▶ _Required action_: Look through the material below. Return exactly the lines from the one with "# RbNaO: consecutive steps of a trajectory" through the one with "Method: Ansatz 0.2.0, DFT", both included.

▶ _Information supplied_:
_ _ _ _ _
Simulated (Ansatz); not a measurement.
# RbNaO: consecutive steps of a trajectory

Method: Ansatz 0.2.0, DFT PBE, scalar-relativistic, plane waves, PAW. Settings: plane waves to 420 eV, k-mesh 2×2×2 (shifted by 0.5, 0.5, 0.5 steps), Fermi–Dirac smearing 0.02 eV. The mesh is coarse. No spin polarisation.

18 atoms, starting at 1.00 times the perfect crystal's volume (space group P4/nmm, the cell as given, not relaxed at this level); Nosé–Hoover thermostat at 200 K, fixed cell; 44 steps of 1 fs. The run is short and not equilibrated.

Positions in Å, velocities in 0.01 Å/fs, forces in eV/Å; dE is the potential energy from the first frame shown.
_ _ _ _ _

▶ _Worked solution_:
# RbNaO: consecutive steps of a trajectory

Method: Ansatz 0.2.0, DFT PBE, scalar-relativistic, plane waves, PAW. Settings: plane waves to 420 eV, k-mesh 2×2×2 (shifted by 0.5, 0.5, 0.5 steps), Fermi–Dirac smearing 0.02 eV. The mesh is coarse. No spin polarisation.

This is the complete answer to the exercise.